In the records below, find the line with "NiPt (P4/mmm), Ansatz" and the line with "Q: What is wrong with this input?". Print both exactly, along with every line between them, and no other line.

BEGIN EXCERPTED DATA

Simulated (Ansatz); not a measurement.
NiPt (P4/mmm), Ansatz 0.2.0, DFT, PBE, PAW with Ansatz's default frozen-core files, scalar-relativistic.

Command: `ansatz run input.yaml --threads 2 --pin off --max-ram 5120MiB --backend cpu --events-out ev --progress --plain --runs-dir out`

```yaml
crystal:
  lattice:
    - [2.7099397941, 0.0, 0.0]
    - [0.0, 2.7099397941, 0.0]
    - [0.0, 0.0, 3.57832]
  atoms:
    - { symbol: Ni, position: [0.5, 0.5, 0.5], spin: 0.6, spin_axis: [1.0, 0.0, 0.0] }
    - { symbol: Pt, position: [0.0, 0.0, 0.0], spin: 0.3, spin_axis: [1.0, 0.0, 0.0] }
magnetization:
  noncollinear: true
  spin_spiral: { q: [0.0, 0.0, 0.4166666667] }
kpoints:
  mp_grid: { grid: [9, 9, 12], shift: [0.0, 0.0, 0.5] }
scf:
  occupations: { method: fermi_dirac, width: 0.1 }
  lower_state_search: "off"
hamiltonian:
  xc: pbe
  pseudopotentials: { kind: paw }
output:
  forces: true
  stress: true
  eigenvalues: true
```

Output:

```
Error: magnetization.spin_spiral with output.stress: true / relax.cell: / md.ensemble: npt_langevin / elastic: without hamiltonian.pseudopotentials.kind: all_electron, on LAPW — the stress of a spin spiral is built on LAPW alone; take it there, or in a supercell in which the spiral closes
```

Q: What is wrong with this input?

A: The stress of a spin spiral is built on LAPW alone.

END EXCERPTED DATA

[WRITTEN ANSWER]:
NiPt (P4/mmm), Ansatz 0.2.0, DFT, PBE, PAW with Ansatz's default frozen-core files, scalar-relativistic.

Command: `ansatz run input.yaml --threads 2 --pin off --max-ram 5120MiB --backend cpu --events-out ev --progress --plain --runs-dir out`

```yaml
crystal:
  lattice:
    - [2.7099397941, 0.0, 0.0]
    - [0.0, 2.7099397941, 0.0]
    - [0.0, 0.0, 3.57832]
  atoms:
    - { symbol: Ni, position: [0.5, 0.5, 0.5], spin: 0.6, spin_axis: [1.0, 0.0, 0.0] }
    - { symbol: Pt, position: [0.0, 0.0, 0.0], spin: 0.3, spin_axis: [1.0, 0.0, 0.0] }
magnetization:
  noncollinear: true
  spin_spiral: { q: [0.0, 0.0, 0.4166666667] }
kpoints:
  mp_grid: { grid: [9, 9, 12], shift: [0.0, 0.0, 0.5] }
scf:
  occupations: { method: fermi_dirac, width: 0.1 }
  lower_state_search: "off"
hamiltonian:
  xc: pbe
  pseudopotentials: { kind: paw }
output:
  forces: true
  stress: true
  eigenvalues: true
```

Output:

```
Error: magnetization.spin_spiral with output.stress: true / relax.cell: / md.ensemble: npt_langevin / elastic: without hamiltonian.pseudopotentials.kind: all_electron, on LAPW — the stress of a spin spiral is built on LAPW alone; take it there, or in a supercell in which the spiral closes
```

Q: What is wrong with this input?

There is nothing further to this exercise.